Once the line containing "0.0777 | 0.0633 |" is found in the records below, return it and each following line exactly, up to and including the line containing "2.47e-5 | 2.47e-5 |", and nothing else.

RECORDED INFORMATION:
::::

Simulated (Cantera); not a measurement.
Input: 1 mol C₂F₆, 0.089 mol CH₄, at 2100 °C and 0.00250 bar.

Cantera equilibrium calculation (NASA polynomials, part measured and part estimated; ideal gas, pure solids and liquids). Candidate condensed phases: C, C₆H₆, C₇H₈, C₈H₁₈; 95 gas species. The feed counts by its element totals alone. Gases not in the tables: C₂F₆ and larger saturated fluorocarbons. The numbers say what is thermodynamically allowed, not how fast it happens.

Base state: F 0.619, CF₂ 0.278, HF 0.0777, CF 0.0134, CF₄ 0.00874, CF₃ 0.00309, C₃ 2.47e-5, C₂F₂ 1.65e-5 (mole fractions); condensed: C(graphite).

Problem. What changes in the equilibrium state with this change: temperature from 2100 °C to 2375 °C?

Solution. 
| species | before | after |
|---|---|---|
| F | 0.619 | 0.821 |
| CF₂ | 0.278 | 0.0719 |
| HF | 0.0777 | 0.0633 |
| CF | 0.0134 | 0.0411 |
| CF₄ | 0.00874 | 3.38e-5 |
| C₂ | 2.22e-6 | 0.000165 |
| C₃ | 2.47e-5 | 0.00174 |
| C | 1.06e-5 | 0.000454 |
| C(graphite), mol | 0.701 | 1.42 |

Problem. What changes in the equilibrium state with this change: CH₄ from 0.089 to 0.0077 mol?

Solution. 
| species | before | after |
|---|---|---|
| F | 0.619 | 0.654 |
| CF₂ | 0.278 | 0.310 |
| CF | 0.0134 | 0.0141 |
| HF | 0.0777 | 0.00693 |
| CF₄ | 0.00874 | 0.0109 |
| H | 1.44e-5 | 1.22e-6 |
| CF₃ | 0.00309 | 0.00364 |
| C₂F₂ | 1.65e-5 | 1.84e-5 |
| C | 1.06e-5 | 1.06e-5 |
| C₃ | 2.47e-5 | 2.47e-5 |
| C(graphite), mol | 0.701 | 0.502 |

::::

RESPONSE AREA:
| HF | 0.0777 | 0.0633 |
| CF | 0.0134 | 0.0411 |
| CF₄ | 0.00874 | 3.38e-5 |
| C₂ | 2.22e-6 | 0.000165 |
| C₃ | 2.47e-5 | 0.00174 |
| C | 1.06e-5 | 0.000454 |
| C(graphite), mol | 0.701 | 1.42 |

Problem. What changes in the equilibrium state with this change: CH₄ from 0.089 to 0.0077 mol?

Solution. 
| species | before | after |
|---|---|---|
| F | 0.619 | 0.654 |
| CF₂ | 0.278 | 0.310 |
| CF | 0.0134 | 0.0141 |
| HF | 0.0777 | 0.00693 |
| CF₄ | 0.00874 | 0.0109 |
| H | 1.44e-5 | 1.22e-6 |
| CF₃ | 0.00309 | 0.00364 |
| C₂F₂ | 1.65e-5 | 1.84e-5 |
| C | 1.06e-5 | 1.06e-5 |
| C₃ | 2.47e-5 | 2.47e-5 |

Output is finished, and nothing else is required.